Every line from the first in the listing below to the line containing "(1) 0.042 eV/Å." is to be repeated exactly, and no line past it.

───
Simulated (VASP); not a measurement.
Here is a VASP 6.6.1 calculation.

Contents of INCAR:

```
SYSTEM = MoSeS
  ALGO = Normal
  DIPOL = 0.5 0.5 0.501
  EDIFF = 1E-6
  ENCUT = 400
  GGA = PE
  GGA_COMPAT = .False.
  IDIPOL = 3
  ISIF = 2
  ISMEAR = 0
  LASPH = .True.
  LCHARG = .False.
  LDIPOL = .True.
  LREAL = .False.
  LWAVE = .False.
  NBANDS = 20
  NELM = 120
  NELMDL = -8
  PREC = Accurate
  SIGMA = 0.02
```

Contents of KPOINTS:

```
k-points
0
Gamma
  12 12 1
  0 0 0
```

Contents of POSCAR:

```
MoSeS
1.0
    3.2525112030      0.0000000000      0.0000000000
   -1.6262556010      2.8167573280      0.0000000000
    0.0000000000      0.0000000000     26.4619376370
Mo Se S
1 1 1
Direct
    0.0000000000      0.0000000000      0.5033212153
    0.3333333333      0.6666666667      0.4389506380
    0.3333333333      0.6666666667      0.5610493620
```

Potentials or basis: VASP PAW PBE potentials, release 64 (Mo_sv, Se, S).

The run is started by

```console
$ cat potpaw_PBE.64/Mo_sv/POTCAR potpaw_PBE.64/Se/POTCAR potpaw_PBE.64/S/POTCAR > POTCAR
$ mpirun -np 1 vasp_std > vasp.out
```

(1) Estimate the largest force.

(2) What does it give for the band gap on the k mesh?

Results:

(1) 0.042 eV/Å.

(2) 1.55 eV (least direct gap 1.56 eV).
───

• _REPLY_
Simulated (VASP); not a measurement.
Here is a VASP 6.6.1 calculation.

Contents of INCAR:

```
SYSTEM = MoSeS
  ALGO = Normal
  DIPOL = 0.5 0.5 0.501
  EDIFF = 1E-6
  ENCUT = 400
  GGA = PE
  GGA_COMPAT = .False.
  IDIPOL = 3
  ISIF = 2
  ISMEAR = 0
  LASPH = .True.
  LCHARG = .False.
  LDIPOL = .True.
  LREAL = .False.
  LWAVE = .False.
  NBANDS = 20
  NELM = 120
  NELMDL = -8
  PREC = Accurate
  SIGMA = 0.02
```

Contents of KPOINTS:

```
k-points
0
Gamma
  12 12 1
  0 0 0
```

Contents of POSCAR:

```
MoSeS
1.0
    3.2525112030      0.0000000000      0.0000000000
   -1.6262556010      2.8167573280      0.0000000000
    0.0000000000      0.0000000000     26.4619376370
Mo Se S
1 1 1
Direct
    0.0000000000      0.0000000000      0.5033212153
    0.3333333333      0.6666666667      0.4389506380
    0.3333333333      0.6666666667      0.5610493620
```

Potentials or basis: VASP PAW PBE potentials, release 64 (Mo_sv, Se, S).

The run is started by

```console
$ cat potpaw_PBE.64/Mo_sv/POTCAR potpaw_PBE.64/Se/POTCAR potpaw_PBE.64/S/POTCAR > POTCAR
$ mpirun -np 1 vasp_std > vasp.out
```

(1) Estimate the largest force.

(2) What does it give for the band gap on the k mesh?

Results:

(1) 0.042 eV/Å.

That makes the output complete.